****************************************

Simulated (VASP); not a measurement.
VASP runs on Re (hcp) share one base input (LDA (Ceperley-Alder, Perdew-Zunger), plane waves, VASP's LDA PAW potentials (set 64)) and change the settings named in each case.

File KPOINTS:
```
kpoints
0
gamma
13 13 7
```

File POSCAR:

****************************************

Transcribe the data word for word.

Written reply
Simulated (VASP); not a measurement.
VASP runs on Re (hcp) share one base input (LDA (Ceperley-Alder, Perdew-Zunger), plane waves, VASP's LDA PAW potentials (set 64)) and change the settings named in each case.

File KPOINTS:
```
kpoints
0
gamma
13 13 7
```

File POSCAR:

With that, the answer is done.